### RECORDS SHOWN
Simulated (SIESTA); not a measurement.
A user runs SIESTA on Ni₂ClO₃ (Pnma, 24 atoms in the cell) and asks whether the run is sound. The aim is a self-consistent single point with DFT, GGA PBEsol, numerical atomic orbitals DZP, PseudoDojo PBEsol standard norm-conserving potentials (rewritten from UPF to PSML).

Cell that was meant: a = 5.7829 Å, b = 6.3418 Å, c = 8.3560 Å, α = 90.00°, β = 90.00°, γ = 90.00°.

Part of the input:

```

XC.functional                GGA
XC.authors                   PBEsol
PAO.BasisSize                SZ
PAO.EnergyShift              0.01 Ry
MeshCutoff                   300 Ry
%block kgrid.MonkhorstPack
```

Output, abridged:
######

**ASSIGNED TASK:** Could I ask you to return the records exactly and in full?

**ANSWER SECTION:**
Simulated (SIESTA); not a measurement.
A user runs SIESTA on Ni₂ClO₃ (Pnma, 24 atoms in the cell) and asks whether the run is sound. The aim is a self-consistent single point with DFT, GGA PBEsol, numerical atomic orbitals DZP, PseudoDojo PBEsol standard norm-conserving potentials (rewritten from UPF to PSML).

Cell that was meant: a = 5.7829 Å, b = 6.3418 Å, c = 8.3560 Å, α = 90.00°, β = 90.00°, γ = 90.00°.

Part of the input:

```

XC.functional                GGA
XC.authors                   PBEsol
PAO.BasisSize                SZ
PAO.EnergyShift              0.01 Ry
MeshCutoff                   300 Ry
%block kgrid.MonkhorstPack
```

Output, abridged:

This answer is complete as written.